*WORK ITEM*
Below are entries; copy exactly the lines from the one with "### 1 The structure to begin with" through the one with "It takes space", both included, and leave out the rest.

START DATA TO EXAMINE

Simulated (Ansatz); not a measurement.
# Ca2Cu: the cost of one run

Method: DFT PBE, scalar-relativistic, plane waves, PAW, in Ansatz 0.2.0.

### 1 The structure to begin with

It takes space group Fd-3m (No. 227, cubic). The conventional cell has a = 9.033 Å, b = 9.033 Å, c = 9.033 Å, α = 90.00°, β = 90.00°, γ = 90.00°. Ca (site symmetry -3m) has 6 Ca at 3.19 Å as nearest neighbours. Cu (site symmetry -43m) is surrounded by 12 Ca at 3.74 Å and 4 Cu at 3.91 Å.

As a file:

END DATA TO EXAMINE

*RESPONSE BOX*
### 1 The structure to begin with

It takes space group Fd-3m (No. 227, cubic). The conventional cell has a = 9.033 Å, b = 9.033 Å, c = 9.033 Å, α = 90.00°, β = 90.00°, γ = 90.00°. Ca (site symmetry -3m) has 6 Ca at 3.19 Å as nearest neighbours. Cu (site symmetry -43m) is surrounded by 12 Ca at 3.74 Å and 4 Cu at 3.91 Å.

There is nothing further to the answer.